## PROVIDED DATA:
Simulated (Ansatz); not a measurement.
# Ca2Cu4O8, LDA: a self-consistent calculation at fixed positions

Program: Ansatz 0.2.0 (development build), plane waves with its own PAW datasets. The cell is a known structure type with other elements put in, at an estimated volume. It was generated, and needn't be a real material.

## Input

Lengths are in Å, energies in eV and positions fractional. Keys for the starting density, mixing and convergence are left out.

## WORK REQUEST:
Write each entry out again. Do not change a word.

## ANSWER AREA:
Simulated (Ansatz); not a measurement.
# Ca2Cu4O8, LDA: a self-consistent calculation at fixed positions

Program: Ansatz 0.2.0 (development build), plane waves with its own PAW datasets. The cell is a known structure type with other elements put in, at an estimated volume. It was generated, and needn't be a real material.

## Input

Lengths are in Å, energies in eV and positions fractional. Keys for the starting density, mixing and convergence are left out.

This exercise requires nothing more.